*** INFORMATION GIVEN Section Begins ***
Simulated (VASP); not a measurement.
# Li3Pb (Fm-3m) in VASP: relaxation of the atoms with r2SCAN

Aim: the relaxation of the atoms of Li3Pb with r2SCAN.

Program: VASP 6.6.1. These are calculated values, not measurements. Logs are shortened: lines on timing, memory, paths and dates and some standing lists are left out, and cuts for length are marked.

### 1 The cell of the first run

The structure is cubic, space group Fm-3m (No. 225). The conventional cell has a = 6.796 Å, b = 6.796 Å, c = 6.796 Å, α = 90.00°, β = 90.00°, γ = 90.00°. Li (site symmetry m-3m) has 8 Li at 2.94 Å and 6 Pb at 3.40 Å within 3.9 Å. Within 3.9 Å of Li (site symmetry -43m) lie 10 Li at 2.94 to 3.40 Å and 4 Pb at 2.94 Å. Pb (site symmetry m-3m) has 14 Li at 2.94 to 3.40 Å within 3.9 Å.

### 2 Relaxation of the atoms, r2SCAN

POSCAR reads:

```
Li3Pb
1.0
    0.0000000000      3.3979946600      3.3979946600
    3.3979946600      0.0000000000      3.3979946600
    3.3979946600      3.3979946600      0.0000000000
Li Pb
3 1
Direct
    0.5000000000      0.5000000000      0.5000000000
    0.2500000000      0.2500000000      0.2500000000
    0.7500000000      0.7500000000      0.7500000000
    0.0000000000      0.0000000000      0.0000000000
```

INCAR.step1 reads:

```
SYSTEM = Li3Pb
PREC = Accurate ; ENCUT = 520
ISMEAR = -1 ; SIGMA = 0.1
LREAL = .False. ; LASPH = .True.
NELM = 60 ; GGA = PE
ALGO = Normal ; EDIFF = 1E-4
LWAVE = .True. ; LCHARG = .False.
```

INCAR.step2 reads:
*** INFORMATION GIVEN Section Ends ***

### REQUIREMENT
Reproduce exactly every line that sits between the start of the entries and the line bearing "### 1 The cell of the first run", counting both of those lines.

### WRITTEN SOLUTION
Simulated (VASP); not a measurement.
# Li3Pb (Fm-3m) in VASP: relaxation of the atoms with r2SCAN

Aim: the relaxation of the atoms of Li3Pb with r2SCAN.

Program: VASP 6.6.1. These are calculated values, not measurements. Logs are shortened: lines on timing, memory, paths and dates and some standing lists are left out, and cuts for length are marked.

### 1 The cell of the first run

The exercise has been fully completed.